Dataset extract>
-.-.-
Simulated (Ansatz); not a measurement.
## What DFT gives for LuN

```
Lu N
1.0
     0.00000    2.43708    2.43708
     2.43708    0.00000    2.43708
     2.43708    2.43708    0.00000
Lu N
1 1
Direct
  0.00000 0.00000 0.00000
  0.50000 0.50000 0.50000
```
-.-.-

Required action>
Everything in the listing should be set down again exactly.

Worked solution>
Simulated (Ansatz); not a measurement.
## What DFT gives for LuN

```
Lu N
1.0
     0.00000    2.43708    2.43708
     2.43708    0.00000    2.43708
     2.43708    2.43708    0.00000
Lu N
1 1
Direct
  0.00000 0.00000 0.00000
  0.50000 0.50000 0.50000
```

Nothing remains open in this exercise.